DATA SUPPLIED ▸
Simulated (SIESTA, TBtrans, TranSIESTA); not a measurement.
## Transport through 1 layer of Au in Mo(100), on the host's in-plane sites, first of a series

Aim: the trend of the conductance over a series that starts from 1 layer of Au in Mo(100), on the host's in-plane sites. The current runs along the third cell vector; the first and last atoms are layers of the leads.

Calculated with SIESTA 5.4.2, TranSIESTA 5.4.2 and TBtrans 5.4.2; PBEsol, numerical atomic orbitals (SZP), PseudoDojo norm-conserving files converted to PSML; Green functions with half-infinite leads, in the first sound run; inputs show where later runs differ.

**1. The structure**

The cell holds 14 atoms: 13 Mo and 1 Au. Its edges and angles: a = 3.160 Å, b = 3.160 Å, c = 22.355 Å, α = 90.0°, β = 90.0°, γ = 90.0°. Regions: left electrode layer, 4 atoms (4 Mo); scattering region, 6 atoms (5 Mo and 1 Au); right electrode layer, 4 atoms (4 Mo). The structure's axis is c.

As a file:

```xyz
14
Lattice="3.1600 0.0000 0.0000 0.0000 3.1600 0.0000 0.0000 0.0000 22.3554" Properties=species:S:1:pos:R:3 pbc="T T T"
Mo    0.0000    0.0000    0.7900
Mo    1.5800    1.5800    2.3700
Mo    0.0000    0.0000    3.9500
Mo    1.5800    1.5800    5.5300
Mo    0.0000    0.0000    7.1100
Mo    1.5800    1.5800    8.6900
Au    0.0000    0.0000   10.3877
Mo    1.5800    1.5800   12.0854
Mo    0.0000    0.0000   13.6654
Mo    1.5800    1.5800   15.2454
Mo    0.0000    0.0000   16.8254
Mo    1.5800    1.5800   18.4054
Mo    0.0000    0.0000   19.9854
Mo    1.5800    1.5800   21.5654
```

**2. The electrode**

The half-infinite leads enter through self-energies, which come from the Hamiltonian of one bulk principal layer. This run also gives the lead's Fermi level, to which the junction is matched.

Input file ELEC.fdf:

WORK TASK ▸ Copy the entries above exactly, but only from the line holding "## Transport through" through the line holding "The half-infinite leads", both included.

TASK RESPONSE ▸
## Transport through 1 layer of Au in Mo(100), on the host's in-plane sites, first of a series

Aim: the trend of the conductance over a series that starts from 1 layer of Au in Mo(100), on the host's in-plane sites. The current runs along the third cell vector; the first and last atoms are layers of the leads.

Calculated with SIESTA 5.4.2, TranSIESTA 5.4.2 and TBtrans 5.4.2; PBEsol, numerical atomic orbitals (SZP), PseudoDojo norm-conserving files converted to PSML; Green functions with half-infinite leads, in the first sound run; inputs show where later runs differ.

**1. The structure**

The cell holds 14 atoms: 13 Mo and 1 Au. Its edges and angles: a = 3.160 Å, b = 3.160 Å, c = 22.355 Å, α = 90.0°, β = 90.0°, γ = 90.0°. Regions: left electrode layer, 4 atoms (4 Mo); scattering region, 6 atoms (5 Mo and 1 Au); right electrode layer, 4 atoms (4 Mo). The structure's axis is c.

As a file:

```xyz
14
Lattice="3.1600 0.0000 0.0000 0.0000 3.1600 0.0000 0.0000 0.0000 22.3554" Properties=species:S:1:pos:R:3 pbc="T T T"
Mo    0.0000    0.0000    0.7900
Mo    1.5800    1.5800    2.3700
Mo    0.0000    0.0000    3.9500
Mo    1.5800    1.5800    5.5300
Mo    0.0000    0.0000    7.1100
Mo    1.5800    1.5800    8.6900
Au    0.0000    0.0000   10.3877
Mo    1.5800    1.5800   12.0854
Mo    0.0000    0.0000   13.6654
Mo    1.5800    1.5800   15.2454
Mo    0.0000    0.0000   16.8254
Mo    1.5800    1.5800   18.4054
Mo    0.0000    0.0000   19.9854
Mo    1.5800    1.5800   21.5654
```

**2. The electrode**

The half-infinite leads enter through self-energies, which come from the Hamiltonian of one bulk principal layer. This run also gives the lead's Fermi level, to which the junction is matched.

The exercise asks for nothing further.